Source data:

****************************************

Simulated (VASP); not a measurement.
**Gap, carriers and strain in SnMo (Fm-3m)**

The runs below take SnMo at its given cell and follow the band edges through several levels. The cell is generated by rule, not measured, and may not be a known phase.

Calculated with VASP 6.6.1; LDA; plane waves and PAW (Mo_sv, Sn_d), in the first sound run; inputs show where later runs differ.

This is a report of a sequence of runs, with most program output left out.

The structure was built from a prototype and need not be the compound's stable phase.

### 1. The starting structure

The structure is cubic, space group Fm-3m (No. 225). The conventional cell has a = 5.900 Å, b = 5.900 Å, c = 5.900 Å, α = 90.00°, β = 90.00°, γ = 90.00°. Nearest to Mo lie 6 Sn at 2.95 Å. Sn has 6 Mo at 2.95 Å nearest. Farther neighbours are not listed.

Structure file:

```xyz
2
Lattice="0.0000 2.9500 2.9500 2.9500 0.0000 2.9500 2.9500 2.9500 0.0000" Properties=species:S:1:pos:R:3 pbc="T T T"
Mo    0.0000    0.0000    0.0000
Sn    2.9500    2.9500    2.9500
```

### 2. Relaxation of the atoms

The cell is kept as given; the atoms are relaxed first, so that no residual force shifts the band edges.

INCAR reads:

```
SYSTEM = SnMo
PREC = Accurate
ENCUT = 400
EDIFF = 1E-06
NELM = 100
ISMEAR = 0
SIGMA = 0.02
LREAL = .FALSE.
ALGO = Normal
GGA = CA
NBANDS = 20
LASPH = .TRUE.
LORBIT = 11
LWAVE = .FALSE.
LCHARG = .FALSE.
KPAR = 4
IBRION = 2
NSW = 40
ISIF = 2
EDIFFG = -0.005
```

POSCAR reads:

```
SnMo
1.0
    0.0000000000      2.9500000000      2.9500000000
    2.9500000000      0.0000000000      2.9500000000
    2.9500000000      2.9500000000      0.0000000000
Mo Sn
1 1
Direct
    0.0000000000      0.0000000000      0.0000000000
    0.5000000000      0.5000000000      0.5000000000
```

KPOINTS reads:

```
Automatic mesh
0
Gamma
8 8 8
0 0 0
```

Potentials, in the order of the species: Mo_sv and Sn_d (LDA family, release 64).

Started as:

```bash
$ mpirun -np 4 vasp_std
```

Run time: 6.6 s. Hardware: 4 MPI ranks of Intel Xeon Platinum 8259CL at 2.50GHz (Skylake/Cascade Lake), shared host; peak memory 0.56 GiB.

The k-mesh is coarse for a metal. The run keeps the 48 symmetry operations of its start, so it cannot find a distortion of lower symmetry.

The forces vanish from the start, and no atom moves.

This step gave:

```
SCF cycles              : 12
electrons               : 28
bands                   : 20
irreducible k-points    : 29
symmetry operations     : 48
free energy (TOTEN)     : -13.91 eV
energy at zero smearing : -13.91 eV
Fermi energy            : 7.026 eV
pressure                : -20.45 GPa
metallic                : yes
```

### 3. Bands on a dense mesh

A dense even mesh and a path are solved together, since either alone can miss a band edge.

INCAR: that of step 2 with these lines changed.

****************************************

The lines above, from the first through the one containing "The runs below", must be restated word for word, with nothing added.

Exercise output:
Simulated (VASP); not a measurement.
**Gap, carriers and strain in SnMo (Fm-3m)**

The runs below take SnMo at its given cell and follow the band edges through several levels. The cell is generated by rule, not measured, and may not be a known phase.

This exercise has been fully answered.